- _ASSIGNED TASK_
Set down the material exactly, keeping every line whole.

- _SUPPLIED MATERIAL_
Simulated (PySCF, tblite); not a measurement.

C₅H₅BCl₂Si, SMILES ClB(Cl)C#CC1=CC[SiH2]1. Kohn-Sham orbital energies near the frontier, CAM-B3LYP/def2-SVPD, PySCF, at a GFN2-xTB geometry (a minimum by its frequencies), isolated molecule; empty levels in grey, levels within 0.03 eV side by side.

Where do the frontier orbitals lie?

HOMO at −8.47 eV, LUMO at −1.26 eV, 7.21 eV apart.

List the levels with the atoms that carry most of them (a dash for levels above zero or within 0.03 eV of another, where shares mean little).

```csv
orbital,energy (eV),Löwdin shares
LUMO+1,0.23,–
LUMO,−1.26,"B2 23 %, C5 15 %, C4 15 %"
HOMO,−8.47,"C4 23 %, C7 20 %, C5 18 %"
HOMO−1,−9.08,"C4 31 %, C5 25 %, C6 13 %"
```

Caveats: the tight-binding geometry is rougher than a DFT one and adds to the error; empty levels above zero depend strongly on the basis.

- _WORKED SOLUTION_
Simulated (PySCF, tblite); not a measurement.

C₅H₅BCl₂Si, SMILES ClB(Cl)C#CC1=CC[SiH2]1. Kohn-Sham orbital energies near the frontier, CAM-B3LYP/def2-SVPD, PySCF, at a GFN2-xTB geometry (a minimum by its frequencies), isolated molecule; empty levels in grey, levels within 0.03 eV side by side.

Where do the frontier orbitals lie?

HOMO at −8.47 eV, LUMO at −1.26 eV, 7.21 eV apart.

List the levels with the atoms that carry most of them (a dash for levels above zero or within 0.03 eV of another, where shares mean little).

```csv
orbital,energy (eV),Löwdin shares
LUMO+1,0.23,–
LUMO,−1.26,"B2 23 %, C5 15 %, C4 15 %"
HOMO,−8.47,"C4 23 %, C7 20 %, C5 18 %"
HOMO−1,−9.08,"C4 31 %, C5 25 %, C6 13 %"
```

Caveats: the tight-binding geometry is rougher than a DFT one and adds to the error; empty levels above zero depend strongly on the basis.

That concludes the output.